> Recorded information:
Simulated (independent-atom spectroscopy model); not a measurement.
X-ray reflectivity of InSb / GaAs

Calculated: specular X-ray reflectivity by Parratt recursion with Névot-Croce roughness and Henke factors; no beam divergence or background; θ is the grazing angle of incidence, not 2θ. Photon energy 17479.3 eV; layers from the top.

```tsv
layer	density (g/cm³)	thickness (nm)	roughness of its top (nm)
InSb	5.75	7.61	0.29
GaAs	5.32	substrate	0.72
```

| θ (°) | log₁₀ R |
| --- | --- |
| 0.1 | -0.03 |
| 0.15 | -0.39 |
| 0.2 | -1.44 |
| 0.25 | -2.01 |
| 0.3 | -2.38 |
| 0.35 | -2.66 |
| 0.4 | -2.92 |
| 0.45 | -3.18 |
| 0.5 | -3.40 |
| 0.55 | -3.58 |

> Assigned task:
Using the material above, restate each entry exactly as it stands.

> Problem solution:
Simulated (independent-atom spectroscopy model); not a measurement.
X-ray reflectivity of InSb / GaAs

Calculated: specular X-ray reflectivity by Parratt recursion with Névot-Croce roughness and Henke factors; no beam divergence or background; θ is the grazing angle of incidence, not 2θ. Photon energy 17479.3 eV; layers from the top.

```tsv
layer	density (g/cm³)	thickness (nm)	roughness of its top (nm)
InSb	5.75	7.61	0.29
GaAs	5.32	substrate	0.72
```

| θ (°) | log₁₀ R |
| --- | --- |
| 0.1 | -0.03 |
| 0.15 | -0.39 |
| 0.2 | -1.44 |
| 0.25 | -2.01 |
| 0.3 | -2.38 |
| 0.35 | -2.66 |
| 0.4 | -2.92 |
| 0.45 | -3.18 |
| 0.5 | -3.40 |
| 0.55 | -3.58 |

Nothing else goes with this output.